#####

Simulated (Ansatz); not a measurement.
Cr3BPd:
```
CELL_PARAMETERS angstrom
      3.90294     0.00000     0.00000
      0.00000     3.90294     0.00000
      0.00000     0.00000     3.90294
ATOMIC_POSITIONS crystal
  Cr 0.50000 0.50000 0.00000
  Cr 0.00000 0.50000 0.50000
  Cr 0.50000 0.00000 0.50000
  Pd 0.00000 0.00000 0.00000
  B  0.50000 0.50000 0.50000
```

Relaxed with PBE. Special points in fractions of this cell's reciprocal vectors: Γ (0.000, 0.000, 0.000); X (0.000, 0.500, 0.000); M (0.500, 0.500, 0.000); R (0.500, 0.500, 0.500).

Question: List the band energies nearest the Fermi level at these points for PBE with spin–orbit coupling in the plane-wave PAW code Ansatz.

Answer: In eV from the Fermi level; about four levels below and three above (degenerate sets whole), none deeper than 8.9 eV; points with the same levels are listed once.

#####

ASSIGNMENT — Line by line, restate the data exactly.

WRITTEN ANSWER —
Simulated (Ansatz); not a measurement.
Cr3BPd:
```
CELL_PARAMETERS angstrom
      3.90294     0.00000     0.00000
      0.00000     3.90294     0.00000
      0.00000     0.00000     3.90294
ATOMIC_POSITIONS crystal
  Cr 0.50000 0.50000 0.00000
  Cr 0.00000 0.50000 0.50000
  Cr 0.50000 0.00000 0.50000
  Pd 0.00000 0.00000 0.00000
  B  0.50000 0.50000 0.50000
```

Relaxed with PBE. Special points in fractions of this cell's reciprocal vectors: Γ (0.000, 0.000, 0.000); X (0.000, 0.500, 0.000); M (0.500, 0.500, 0.000); R (0.500, 0.500, 0.500).

Question: List the band energies nearest the Fermi level at these points for PBE with spin–orbit coupling in the plane-wave PAW code Ansatz.

Answer: In eV from the Fermi level; about four levels below and three above (degenerate sets whole), none deeper than 8.9 eV; points with the same levels are listed once.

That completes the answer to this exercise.